======== Entries provided
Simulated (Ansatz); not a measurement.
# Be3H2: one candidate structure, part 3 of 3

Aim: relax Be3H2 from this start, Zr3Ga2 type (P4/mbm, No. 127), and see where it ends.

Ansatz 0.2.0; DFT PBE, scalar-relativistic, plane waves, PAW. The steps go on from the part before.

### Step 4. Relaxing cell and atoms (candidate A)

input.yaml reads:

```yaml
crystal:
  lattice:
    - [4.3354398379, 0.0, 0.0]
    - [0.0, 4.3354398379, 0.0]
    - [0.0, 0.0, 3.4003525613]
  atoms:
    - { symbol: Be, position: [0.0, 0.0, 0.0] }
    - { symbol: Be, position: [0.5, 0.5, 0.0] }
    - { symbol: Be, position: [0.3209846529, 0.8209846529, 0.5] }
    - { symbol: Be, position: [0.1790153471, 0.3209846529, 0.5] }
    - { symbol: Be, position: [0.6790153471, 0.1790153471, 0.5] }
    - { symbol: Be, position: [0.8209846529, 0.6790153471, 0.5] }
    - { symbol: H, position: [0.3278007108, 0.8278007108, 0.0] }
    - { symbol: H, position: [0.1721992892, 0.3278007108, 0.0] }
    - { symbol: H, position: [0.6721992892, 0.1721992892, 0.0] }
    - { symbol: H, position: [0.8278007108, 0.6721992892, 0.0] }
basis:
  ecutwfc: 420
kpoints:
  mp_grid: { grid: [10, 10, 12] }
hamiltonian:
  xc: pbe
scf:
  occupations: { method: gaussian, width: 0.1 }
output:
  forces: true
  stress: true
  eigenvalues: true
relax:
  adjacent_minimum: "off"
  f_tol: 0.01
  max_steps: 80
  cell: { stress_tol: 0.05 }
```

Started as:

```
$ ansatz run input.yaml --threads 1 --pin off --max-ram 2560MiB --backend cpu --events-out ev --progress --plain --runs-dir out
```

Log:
================

→ Required action
Return exactly, please, the lines of the material from the first one down to and including the line where "Ansatz 0.2.0; DFT" appears.

→ Written solution
Simulated (Ansatz); not a measurement.
# Be3H2: one candidate structure, part 3 of 3

Aim: relax Be3H2 from this start, Zr3Ga2 type (P4/mbm, No. 127), and see where it ends.

Ansatz 0.2.0; DFT PBE, scalar-relativistic, plane waves, PAW. The steps go on from the part before.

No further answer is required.